▶ _Supplied records_:
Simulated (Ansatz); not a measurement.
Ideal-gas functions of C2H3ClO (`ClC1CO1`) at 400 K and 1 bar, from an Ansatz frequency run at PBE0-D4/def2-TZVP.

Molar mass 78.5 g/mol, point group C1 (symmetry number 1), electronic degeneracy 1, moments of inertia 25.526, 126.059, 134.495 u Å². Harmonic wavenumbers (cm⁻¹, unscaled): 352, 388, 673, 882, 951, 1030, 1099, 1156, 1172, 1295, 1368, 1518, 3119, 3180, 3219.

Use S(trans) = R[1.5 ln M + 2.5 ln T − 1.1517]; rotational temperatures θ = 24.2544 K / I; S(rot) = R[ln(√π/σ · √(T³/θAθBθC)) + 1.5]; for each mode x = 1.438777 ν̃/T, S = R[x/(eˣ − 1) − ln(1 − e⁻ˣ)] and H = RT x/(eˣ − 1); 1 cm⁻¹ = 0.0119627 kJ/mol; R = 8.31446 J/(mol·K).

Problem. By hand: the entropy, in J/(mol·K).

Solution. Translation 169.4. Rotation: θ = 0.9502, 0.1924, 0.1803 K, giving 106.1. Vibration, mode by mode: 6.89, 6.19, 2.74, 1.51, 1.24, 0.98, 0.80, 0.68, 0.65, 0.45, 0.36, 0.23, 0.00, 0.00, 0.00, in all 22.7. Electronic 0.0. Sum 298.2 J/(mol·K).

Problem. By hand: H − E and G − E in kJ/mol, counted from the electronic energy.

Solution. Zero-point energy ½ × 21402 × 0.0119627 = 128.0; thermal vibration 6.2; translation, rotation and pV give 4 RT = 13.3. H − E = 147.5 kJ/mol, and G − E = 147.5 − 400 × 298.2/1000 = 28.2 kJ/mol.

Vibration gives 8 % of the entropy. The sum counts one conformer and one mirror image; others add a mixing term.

▶ _Work item_:
From the records above, retype only the lines starting at the line that contains "Ideal-gas functions of" and ending at the line that contains "Problem. By hand: H", both included.

▶ _Response area_:
Ideal-gas functions of C2H3ClO (`ClC1CO1`) at 400 K and 1 bar, from an Ansatz frequency run at PBE0-D4/def2-TZVP.

Molar mass 78.5 g/mol, point group C1 (symmetry number 1), electronic degeneracy 1, moments of inertia 25.526, 126.059, 134.495 u Å². Harmonic wavenumbers (cm⁻¹, unscaled): 352, 388, 673, 882, 951, 1030, 1099, 1156, 1172, 1295, 1368, 1518, 3119, 3180, 3219.

Use S(trans) = R[1.5 ln M + 2.5 ln T − 1.1517]; rotational temperatures θ = 24.2544 K / I; S(rot) = R[ln(√π/σ · √(T³/θAθBθC)) + 1.5]; for each mode x = 1.438777 ν̃/T, S = R[x/(eˣ − 1) − ln(1 − e⁻ˣ)] and H = RT x/(eˣ − 1); 1 cm⁻¹ = 0.0119627 kJ/mol; R = 8.31446 J/(mol·K).

Problem. By hand: the entropy, in J/(mol·K).

Solution. Translation 169.4. Rotation: θ = 0.9502, 0.1924, 0.1803 K, giving 106.1. Vibration, mode by mode: 6.89, 6.19, 2.74, 1.51, 1.24, 0.98, 0.80, 0.68, 0.65, 0.45, 0.36, 0.23, 0.00, 0.00, 0.00, in all 22.7. Electronic 0.0. Sum 298.2 J/(mol·K).

Problem. By hand: H − E and G − E in kJ/mol, counted from the electronic energy.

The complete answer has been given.